__Assignment__. Every line below between the line holding "series of strains**" and the line holding "The runs use", inclusive, should be repeated exactly, and all other lines omitted.

__Given entries__.
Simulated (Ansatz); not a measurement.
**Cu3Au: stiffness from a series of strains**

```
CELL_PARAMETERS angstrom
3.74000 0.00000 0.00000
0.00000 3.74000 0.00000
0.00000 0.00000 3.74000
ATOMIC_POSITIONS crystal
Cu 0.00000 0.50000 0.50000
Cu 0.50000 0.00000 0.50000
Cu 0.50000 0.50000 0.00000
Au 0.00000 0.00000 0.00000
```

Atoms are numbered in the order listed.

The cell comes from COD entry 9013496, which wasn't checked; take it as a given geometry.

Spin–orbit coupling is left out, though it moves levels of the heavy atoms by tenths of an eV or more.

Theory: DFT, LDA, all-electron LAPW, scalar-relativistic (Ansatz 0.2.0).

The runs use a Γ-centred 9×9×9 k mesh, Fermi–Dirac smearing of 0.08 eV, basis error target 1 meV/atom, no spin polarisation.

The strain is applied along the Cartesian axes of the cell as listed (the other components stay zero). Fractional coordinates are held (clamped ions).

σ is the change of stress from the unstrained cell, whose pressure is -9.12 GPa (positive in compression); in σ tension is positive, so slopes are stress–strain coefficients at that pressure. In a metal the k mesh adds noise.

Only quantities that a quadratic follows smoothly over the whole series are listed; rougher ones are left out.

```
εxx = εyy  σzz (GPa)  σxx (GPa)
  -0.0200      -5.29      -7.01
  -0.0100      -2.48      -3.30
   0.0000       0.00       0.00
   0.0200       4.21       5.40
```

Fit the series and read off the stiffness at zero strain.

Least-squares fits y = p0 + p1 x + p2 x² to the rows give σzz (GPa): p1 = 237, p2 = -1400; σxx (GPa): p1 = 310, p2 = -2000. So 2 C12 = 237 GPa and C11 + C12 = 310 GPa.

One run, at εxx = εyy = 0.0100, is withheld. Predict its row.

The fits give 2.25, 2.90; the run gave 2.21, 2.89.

__Task answer__.
**Cu3Au: stiffness from a series of strains**

```
CELL_PARAMETERS angstrom
3.74000 0.00000 0.00000
0.00000 3.74000 0.00000
0.00000 0.00000 3.74000
ATOMIC_POSITIONS crystal
Cu 0.00000 0.50000 0.50000
Cu 0.50000 0.00000 0.50000
Cu 0.50000 0.50000 0.00000
Au 0.00000 0.00000 0.00000
```

Atoms are numbered in the order listed.

The cell comes from COD entry 9013496, which wasn't checked; take it as a given geometry.

Spin–orbit coupling is left out, though it moves levels of the heavy atoms by tenths of an eV or more.

Theory: DFT, LDA, all-electron LAPW, scalar-relativistic (Ansatz 0.2.0).

The runs use a Γ-centred 9×9×9 k mesh, Fermi–Dirac smearing of 0.08 eV, basis error target 1 meV/atom, no spin polarisation.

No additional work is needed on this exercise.